### Brief
What do the lines say, reproduced word for word, from the first of the entries below through the line bearing "520 | 420 |"?

= Beginning of Section =

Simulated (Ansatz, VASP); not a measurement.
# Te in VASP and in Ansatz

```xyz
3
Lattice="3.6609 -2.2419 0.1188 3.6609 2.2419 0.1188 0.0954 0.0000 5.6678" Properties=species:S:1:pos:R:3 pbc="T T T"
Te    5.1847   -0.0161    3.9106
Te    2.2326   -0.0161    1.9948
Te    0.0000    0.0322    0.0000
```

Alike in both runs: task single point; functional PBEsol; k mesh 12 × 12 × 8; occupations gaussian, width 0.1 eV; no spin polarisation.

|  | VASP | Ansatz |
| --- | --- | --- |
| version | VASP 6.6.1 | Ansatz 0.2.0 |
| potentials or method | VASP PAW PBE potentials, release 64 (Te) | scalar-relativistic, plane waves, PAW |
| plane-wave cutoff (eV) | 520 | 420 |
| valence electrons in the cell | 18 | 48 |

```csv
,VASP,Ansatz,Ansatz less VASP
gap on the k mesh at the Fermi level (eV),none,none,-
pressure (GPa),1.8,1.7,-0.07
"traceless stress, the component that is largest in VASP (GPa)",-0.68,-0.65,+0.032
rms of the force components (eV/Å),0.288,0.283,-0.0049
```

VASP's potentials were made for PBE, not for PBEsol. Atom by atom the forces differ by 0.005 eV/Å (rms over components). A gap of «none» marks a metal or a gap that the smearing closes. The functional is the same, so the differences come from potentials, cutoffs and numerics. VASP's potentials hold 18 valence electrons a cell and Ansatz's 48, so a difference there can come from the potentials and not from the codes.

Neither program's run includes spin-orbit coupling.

= End of Section =

### Answer box
Simulated (Ansatz, VASP); not a measurement.
# Te in VASP and in Ansatz

```xyz
3
Lattice="3.6609 -2.2419 0.1188 3.6609 2.2419 0.1188 0.0954 0.0000 5.6678" Properties=species:S:1:pos:R:3 pbc="T T T"
Te    5.1847   -0.0161    3.9106
Te    2.2326   -0.0161    1.9948
Te    0.0000    0.0322    0.0000
```

Alike in both runs: task single point; functional PBEsol; k mesh 12 × 12 × 8; occupations gaussian, width 0.1 eV; no spin polarisation.

|  | VASP | Ansatz |
| --- | --- | --- |
| version | VASP 6.6.1 | Ansatz 0.2.0 |
| potentials or method | VASP PAW PBE potentials, release 64 (Te) | scalar-relativistic, plane waves, PAW |
| plane-wave cutoff (eV) | 520 | 420 |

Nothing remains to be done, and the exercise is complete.